### Work instruction
The first line of the entries below, the line containing "The compound is", and every line between them should be repeated exactly, and nothing else.

==== Dataset extract

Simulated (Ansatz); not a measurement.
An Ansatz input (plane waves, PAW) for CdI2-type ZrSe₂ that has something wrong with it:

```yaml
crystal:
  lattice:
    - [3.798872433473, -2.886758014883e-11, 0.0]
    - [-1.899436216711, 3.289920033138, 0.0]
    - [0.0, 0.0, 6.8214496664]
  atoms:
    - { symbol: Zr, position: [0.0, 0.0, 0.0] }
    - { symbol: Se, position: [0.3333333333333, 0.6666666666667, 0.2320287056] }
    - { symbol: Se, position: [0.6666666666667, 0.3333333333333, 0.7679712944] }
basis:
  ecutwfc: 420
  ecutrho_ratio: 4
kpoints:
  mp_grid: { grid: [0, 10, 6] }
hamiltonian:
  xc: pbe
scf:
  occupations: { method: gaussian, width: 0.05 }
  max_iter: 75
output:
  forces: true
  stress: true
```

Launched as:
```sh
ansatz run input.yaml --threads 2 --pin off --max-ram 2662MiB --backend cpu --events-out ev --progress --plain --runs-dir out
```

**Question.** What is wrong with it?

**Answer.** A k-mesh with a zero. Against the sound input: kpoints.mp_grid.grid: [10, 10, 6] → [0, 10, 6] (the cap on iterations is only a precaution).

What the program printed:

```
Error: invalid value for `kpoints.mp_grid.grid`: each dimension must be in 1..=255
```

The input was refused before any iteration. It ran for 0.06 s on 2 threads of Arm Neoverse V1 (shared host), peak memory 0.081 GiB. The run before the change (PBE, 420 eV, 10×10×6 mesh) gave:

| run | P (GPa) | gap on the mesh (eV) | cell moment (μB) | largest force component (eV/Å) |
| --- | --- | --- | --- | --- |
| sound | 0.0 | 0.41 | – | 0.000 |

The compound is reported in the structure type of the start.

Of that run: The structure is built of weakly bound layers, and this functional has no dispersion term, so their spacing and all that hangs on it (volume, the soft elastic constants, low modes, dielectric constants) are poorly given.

========

### Written response
Simulated (Ansatz); not a measurement.
An Ansatz input (plane waves, PAW) for CdI2-type ZrSe₂ that has something wrong with it:

```yaml
crystal:
  lattice:
    - [3.798872433473, -2.886758014883e-11, 0.0]
    - [-1.899436216711, 3.289920033138, 0.0]
    - [0.0, 0.0, 6.8214496664]
  atoms:
    - { symbol: Zr, position: [0.0, 0.0, 0.0] }
    - { symbol: Se, position: [0.3333333333333, 0.6666666666667, 0.2320287056] }
    - { symbol: Se, position: [0.6666666666667, 0.3333333333333, 0.7679712944] }
basis:
  ecutwfc: 420
  ecutrho_ratio: 4
kpoints:
  mp_grid: { grid: [0, 10, 6] }
hamiltonian:
  xc: pbe
scf:
  occupations: { method: gaussian, width: 0.05 }
  max_iter: 75
output:
  forces: true
  stress: true
```

Launched as:
```sh
ansatz run input.yaml --threads 2 --pin off --max-ram 2662MiB --backend cpu --events-out ev --progress --plain --runs-dir out
```

**Question.** What is wrong with it?

**Answer.** A k-mesh with a zero. Against the sound input: kpoints.mp_grid.grid: [10, 10, 6] → [0, 10, 6] (the cap on iterations is only a precaution).

What the program printed:

```
Error: invalid value for `kpoints.mp_grid.grid`: each dimension must be in 1..=255
```

The input was refused before any iteration. It ran for 0.06 s on 2 threads of Arm Neoverse V1 (shared host), peak memory 0.081 GiB. The run before the change (PBE, 420 eV, 10×10×6 mesh) gave:

| run | P (GPa) | gap on the mesh (eV) | cell moment (μB) | largest force component (eV/Å) |
| --- | --- | --- | --- | --- |
| sound | 0.0 | 0.41 | – | 0.000 |

The compound is reported in the structure type of the start.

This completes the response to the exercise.